> _ACTIVITY_: If a line contains "The run: GW", it is the last one to write out; begin with the first line of the records and copy each exactly.

> _RECORDED DATA_:
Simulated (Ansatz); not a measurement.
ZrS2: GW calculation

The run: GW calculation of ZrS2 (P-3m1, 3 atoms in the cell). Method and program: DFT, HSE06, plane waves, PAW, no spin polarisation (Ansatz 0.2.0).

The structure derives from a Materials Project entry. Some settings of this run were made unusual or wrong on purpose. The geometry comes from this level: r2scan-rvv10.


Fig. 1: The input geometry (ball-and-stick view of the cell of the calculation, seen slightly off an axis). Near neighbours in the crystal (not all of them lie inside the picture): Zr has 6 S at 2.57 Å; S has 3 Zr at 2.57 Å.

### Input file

> _RESPONSE AREA_:
Simulated (Ansatz); not a measurement.
ZrS2: GW calculation

The run: GW calculation of ZrS2 (P-3m1, 3 atoms in the cell). Method and program: DFT, HSE06, plane waves, PAW, no spin polarisation (Ansatz 0.2.0).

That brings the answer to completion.